** Opening PROVIDED MATERIAL block **
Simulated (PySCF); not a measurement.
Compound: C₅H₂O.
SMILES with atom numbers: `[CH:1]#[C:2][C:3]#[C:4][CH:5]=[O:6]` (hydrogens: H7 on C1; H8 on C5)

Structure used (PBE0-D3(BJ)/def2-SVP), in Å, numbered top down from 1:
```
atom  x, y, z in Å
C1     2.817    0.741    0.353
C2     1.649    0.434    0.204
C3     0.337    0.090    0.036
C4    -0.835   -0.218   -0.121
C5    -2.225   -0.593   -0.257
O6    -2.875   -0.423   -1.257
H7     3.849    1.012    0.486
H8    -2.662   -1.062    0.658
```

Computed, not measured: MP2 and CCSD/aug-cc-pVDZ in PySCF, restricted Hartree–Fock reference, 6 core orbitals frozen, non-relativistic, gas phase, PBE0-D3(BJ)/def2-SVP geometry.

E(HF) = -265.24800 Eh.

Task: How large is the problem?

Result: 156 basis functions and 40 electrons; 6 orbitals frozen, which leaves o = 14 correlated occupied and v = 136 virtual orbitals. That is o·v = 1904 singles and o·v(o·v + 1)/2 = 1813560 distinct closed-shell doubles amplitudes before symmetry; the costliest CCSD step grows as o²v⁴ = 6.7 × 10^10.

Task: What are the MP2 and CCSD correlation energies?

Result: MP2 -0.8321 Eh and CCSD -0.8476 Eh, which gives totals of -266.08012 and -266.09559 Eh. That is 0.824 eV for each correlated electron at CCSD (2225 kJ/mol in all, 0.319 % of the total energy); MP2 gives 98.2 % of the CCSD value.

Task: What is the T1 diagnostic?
** Closing PROVIDED MATERIAL block **

#### [EXERCISE]
Quote exactly the opening line of the material above and every line after it, up to and including the line that contains "Task: What are".

#### [ANSWER SPACE]
Simulated (PySCF); not a measurement.
Compound: C₅H₂O.
SMILES with atom numbers: `[CH:1]#[C:2][C:3]#[C:4][CH:5]=[O:6]` (hydrogens: H7 on C1; H8 on C5)

Structure used (PBE0-D3(BJ)/def2-SVP), in Å, numbered top down from 1:
```
atom  x, y, z in Å
C1     2.817    0.741    0.353
C2     1.649    0.434    0.204
C3     0.337    0.090    0.036
C4    -0.835   -0.218   -0.121
C5    -2.225   -0.593   -0.257
O6    -2.875   -0.423   -1.257
H7     3.849    1.012    0.486
H8    -2.662   -1.062    0.658
```

Computed, not measured: MP2 and CCSD/aug-cc-pVDZ in PySCF, restricted Hartree–Fock reference, 6 core orbitals frozen, non-relativistic, gas phase, PBE0-D3(BJ)/def2-SVP geometry.

E(HF) = -265.24800 Eh.

Task: How large is the problem?

Result: 156 basis functions and 40 electrons; 6 orbitals frozen, which leaves o = 14 correlated occupied and v = 136 virtual orbitals. That is o·v = 1904 singles and o·v(o·v + 1)/2 = 1813560 distinct closed-shell doubles amplitudes before symmetry; the costliest CCSD step grows as o²v⁴ = 6.7 × 10^10.

Task: What are the MP2 and CCSD correlation energies?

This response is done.